_Task item_:
Go through the entries below and print, exactly, the lines starting at the one with "Charge 0, doublet." and ending at the one with "Give the structural formula.", keeping both ends and no others.

### Data under study ###

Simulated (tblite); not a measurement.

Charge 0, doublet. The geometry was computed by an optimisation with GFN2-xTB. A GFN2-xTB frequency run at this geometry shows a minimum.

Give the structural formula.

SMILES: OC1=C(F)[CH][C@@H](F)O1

###

_Task output_:
Charge 0, doublet. The geometry was computed by an optimisation with GFN2-xTB. A GFN2-xTB frequency run at this geometry shows a minimum.

Give the structural formula.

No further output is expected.